**REQUIREMENT**
Only the lines below from the one containing "Band structure of" to the one containing "Method of the" should be repeated, both included and unchanged.

**EXCERPTED DATA**
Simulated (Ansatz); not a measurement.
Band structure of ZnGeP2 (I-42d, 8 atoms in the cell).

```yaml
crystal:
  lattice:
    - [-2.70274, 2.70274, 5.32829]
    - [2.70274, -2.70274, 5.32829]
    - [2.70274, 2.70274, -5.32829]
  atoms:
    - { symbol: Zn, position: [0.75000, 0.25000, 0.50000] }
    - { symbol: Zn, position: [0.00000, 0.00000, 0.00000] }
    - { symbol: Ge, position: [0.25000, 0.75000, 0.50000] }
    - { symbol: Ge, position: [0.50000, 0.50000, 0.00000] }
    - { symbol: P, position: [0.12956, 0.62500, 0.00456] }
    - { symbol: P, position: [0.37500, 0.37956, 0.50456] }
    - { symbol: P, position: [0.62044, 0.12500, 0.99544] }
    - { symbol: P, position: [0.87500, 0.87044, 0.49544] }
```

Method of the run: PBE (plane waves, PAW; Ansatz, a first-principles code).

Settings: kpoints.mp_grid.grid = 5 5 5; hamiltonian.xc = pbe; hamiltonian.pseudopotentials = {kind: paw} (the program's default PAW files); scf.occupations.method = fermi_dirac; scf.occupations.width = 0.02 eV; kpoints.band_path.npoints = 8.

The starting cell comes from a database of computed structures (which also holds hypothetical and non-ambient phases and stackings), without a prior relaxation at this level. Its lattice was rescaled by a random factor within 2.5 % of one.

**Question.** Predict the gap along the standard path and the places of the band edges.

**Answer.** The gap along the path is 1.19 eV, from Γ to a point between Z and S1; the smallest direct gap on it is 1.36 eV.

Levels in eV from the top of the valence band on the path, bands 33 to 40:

**EXERCISE RESULT**
Band structure of ZnGeP2 (I-42d, 8 atoms in the cell).

```yaml
crystal:
  lattice:
    - [-2.70274, 2.70274, 5.32829]
    - [2.70274, -2.70274, 5.32829]
    - [2.70274, 2.70274, -5.32829]
  atoms:
    - { symbol: Zn, position: [0.75000, 0.25000, 0.50000] }
    - { symbol: Zn, position: [0.00000, 0.00000, 0.00000] }
    - { symbol: Ge, position: [0.25000, 0.75000, 0.50000] }
    - { symbol: Ge, position: [0.50000, 0.50000, 0.00000] }
    - { symbol: P, position: [0.12956, 0.62500, 0.00456] }
    - { symbol: P, position: [0.37500, 0.37956, 0.50456] }
    - { symbol: P, position: [0.62044, 0.12500, 0.99544] }
    - { symbol: P, position: [0.87500, 0.87044, 0.49544] }
```

Method of the run: PBE (plane waves, PAW; Ansatz, a first-principles code).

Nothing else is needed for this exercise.